- - - -

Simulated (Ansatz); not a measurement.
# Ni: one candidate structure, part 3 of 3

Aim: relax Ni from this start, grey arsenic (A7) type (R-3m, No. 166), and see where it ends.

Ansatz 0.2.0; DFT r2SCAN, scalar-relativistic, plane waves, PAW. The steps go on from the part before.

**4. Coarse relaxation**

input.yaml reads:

- - - -

Assignment
The complete data above is to be written out again as it stands.

Written answer
Simulated (Ansatz); not a measurement.
# Ni: one candidate structure, part 3 of 3

Aim: relax Ni from this start, grey arsenic (A7) type (R-3m, No. 166), and see where it ends.

Ansatz 0.2.0; DFT r2SCAN, scalar-relativistic, plane waves, PAW. The steps go on from the part before.

**4. Coarse relaxation**

input.yaml reads:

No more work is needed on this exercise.